### Work order:
Restate word for word the lines of the material below, from the line with "Answer: A cutoff" to the line with "component (eV/Å) |", both lines included, and no others.

== Source information ==

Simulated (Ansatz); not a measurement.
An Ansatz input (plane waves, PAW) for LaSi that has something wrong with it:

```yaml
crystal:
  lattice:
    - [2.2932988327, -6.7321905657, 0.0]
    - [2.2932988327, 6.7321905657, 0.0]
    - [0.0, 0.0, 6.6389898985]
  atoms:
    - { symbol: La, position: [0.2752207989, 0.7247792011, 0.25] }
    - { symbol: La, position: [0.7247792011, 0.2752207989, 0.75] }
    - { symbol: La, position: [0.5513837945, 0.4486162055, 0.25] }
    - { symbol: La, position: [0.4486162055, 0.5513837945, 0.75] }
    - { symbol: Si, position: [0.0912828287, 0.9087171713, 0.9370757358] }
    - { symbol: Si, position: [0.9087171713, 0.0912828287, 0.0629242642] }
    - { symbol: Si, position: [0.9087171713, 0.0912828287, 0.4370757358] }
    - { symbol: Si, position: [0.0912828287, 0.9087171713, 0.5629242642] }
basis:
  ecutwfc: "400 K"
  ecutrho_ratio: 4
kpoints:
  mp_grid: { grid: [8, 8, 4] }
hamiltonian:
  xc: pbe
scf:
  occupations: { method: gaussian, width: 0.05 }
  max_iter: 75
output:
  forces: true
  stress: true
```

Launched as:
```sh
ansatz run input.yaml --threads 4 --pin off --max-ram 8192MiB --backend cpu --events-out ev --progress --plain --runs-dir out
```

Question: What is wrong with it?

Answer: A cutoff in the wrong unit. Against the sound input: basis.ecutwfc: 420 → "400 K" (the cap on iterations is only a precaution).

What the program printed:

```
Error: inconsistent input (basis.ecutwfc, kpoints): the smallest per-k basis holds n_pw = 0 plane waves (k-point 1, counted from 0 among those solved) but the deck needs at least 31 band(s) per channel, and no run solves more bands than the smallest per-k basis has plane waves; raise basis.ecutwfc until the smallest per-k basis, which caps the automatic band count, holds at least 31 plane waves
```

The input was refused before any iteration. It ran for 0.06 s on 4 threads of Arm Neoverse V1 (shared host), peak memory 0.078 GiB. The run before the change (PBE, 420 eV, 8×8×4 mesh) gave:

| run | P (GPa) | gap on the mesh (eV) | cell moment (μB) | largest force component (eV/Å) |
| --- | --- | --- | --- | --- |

===

### Worked solution:
Answer: A cutoff in the wrong unit. Against the sound input: basis.ecutwfc: 420 → "400 K" (the cap on iterations is only a precaution).

What the program printed:

```
Error: inconsistent input (basis.ecutwfc, kpoints): the smallest per-k basis holds n_pw = 0 plane waves (k-point 1, counted from 0 among those solved) but the deck needs at least 31 band(s) per channel, and no run solves more bands than the smallest per-k basis has plane waves; raise basis.ecutwfc until the smallest per-k basis, which caps the automatic band count, holds at least 31 plane waves
```

The input was refused before any iteration. It ran for 0.06 s on 4 threads of Arm Neoverse V1 (shared host), peak memory 0.078 GiB. The run before the change (PBE, 420 eV, 8×8×4 mesh) gave:

| run | P (GPa) | gap on the mesh (eV) | cell moment (μB) | largest force component (eV/Å) |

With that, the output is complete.